* REQUIREMENT
Retype every entry exactly, character for character.

* ENTRIES SUPPLIED
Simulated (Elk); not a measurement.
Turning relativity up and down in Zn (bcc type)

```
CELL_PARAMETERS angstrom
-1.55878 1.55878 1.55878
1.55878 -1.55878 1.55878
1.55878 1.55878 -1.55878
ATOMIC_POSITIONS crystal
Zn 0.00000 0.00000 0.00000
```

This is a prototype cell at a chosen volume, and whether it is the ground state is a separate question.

* WRITTEN SOLUTION
Simulated (Elk); not a measurement.
Turning relativity up and down in Zn (bcc type)

```
CELL_PARAMETERS angstrom
-1.55878 1.55878 1.55878
1.55878 -1.55878 1.55878
1.55878 1.55878 -1.55878
ATOMIC_POSITIONS crystal
Zn 0.00000 0.00000 0.00000
```

This is a prototype cell at a chosen volume, and whether it is the ground state is a separate question.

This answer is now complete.